▶ **WORK ITEM**: Copy verbatim the material from its first line to the line that holds "A k mesh can", including that line.

□ □ □
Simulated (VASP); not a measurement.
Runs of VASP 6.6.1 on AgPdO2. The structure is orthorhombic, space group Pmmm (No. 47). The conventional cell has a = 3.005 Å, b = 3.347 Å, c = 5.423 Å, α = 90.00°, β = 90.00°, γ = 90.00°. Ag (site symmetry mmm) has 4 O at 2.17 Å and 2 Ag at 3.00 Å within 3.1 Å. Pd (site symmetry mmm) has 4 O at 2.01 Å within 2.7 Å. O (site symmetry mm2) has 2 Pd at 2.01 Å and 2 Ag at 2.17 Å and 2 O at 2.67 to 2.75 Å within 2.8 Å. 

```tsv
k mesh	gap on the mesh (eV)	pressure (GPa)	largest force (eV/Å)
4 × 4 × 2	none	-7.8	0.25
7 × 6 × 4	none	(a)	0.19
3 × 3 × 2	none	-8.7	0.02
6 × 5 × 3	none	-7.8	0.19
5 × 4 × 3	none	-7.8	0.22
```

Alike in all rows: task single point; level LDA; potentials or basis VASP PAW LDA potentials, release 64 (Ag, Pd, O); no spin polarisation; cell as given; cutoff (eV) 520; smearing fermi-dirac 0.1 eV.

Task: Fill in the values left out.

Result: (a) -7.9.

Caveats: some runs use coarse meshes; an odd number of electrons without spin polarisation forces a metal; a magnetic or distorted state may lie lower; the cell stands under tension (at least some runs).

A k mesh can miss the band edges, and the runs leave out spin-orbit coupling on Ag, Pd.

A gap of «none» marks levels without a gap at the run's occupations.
□ □ □

▶ **TASK OUTPUT**:
Simulated (VASP); not a measurement.
Runs of VASP 6.6.1 on AgPdO2. The structure is orthorhombic, space group Pmmm (No. 47). The conventional cell has a = 3.005 Å, b = 3.347 Å, c = 5.423 Å, α = 90.00°, β = 90.00°, γ = 90.00°. Ag (site symmetry mmm) has 4 O at 2.17 Å and 2 Ag at 3.00 Å within 3.1 Å. Pd (site symmetry mmm) has 4 O at 2.01 Å within 2.7 Å. O (site symmetry mm2) has 2 Pd at 2.01 Å and 2 Ag at 2.17 Å and 2 O at 2.67 to 2.75 Å within 2.8 Å. 

```tsv
k mesh	gap on the mesh (eV)	pressure (GPa)	largest force (eV/Å)
4 × 4 × 2	none	-7.8	0.25
7 × 6 × 4	none	(a)	0.19
3 × 3 × 2	none	-8.7	0.02
6 × 5 × 3	none	-7.8	0.19
5 × 4 × 3	none	-7.8	0.22
```

Alike in all rows: task single point; level LDA; potentials or basis VASP PAW LDA potentials, release 64 (Ag, Pd, O); no spin polarisation; cell as given; cutoff (eV) 520; smearing fermi-dirac 0.1 eV.

Task: Fill in the values left out.

Result: (a) -7.9.

Caveats: some runs use coarse meshes; an odd number of electrons without spin polarisation forces a metal; a magnetic or distorted state may lie lower; the cell stands under tension (at least some runs).

A k mesh can miss the band edges, and the runs leave out spin-orbit coupling on Ag, Pd.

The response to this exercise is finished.